EXCERPTED DATA -
◇ ◇ ◇ ◇
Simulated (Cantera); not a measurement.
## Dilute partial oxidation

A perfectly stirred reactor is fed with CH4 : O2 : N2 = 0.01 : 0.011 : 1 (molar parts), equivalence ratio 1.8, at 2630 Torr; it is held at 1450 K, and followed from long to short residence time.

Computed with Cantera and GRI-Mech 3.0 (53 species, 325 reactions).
◇ ◇ ◇ ◇

BRIEF - Each entry above must be printed exactly as written.

WRITTEN SOLUTION -
Simulated (Cantera); not a measurement.
## Dilute partial oxidation

A perfectly stirred reactor is fed with CH4 : O2 : N2 = 0.01 : 0.011 : 1 (molar parts), equivalence ratio 1.8, at 2630 Torr; it is held at 1450 K, and followed from long to short residence time.

Computed with Cantera and GRI-Mech 3.0 (53 species, 325 reactions).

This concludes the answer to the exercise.